__Data extracts__
■ ■ ■ ■ ■

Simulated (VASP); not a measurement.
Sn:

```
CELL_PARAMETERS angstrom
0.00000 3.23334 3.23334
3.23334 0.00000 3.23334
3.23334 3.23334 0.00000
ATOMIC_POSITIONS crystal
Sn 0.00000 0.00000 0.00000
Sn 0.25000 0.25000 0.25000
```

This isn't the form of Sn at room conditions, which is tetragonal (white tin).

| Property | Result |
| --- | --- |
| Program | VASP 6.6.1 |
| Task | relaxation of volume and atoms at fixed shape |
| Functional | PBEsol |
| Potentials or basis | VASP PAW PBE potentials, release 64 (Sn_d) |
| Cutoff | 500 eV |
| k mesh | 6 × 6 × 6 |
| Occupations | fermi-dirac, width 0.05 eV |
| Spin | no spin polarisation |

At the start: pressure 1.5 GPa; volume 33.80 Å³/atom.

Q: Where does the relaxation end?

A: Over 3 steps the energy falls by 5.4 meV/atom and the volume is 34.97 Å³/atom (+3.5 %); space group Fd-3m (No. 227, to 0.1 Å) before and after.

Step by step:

■ ■ ■ ■ ■

A verbatim output of all the data above is needed.

__Answer box__
Simulated (VASP); not a measurement.
Sn:

```
CELL_PARAMETERS angstrom
0.00000 3.23334 3.23334
3.23334 0.00000 3.23334
3.23334 3.23334 0.00000
ATOMIC_POSITIONS crystal
Sn 0.00000 0.00000 0.00000
Sn 0.25000 0.25000 0.25000
```

This isn't the form of Sn at room conditions, which is tetragonal (white tin).

| Property | Result |
| --- | --- |
| Program | VASP 6.6.1 |
| Task | relaxation of volume and atoms at fixed shape |
| Functional | PBEsol |
| Potentials or basis | VASP PAW PBE potentials, release 64 (Sn_d) |
| Cutoff | 500 eV |
| k mesh | 6 × 6 × 6 |
| Occupations | fermi-dirac, width 0.05 eV |
| Spin | no spin polarisation |

At the start: pressure 1.5 GPa; volume 33.80 Å³/atom.

Q: Where does the relaxation end?

A: Over 3 steps the energy falls by 5.4 meV/atom and the volume is 34.97 Å³/atom (+3.5 %); space group Fd-3m (No. 227, to 0.1 Å) before and after.

Step by step:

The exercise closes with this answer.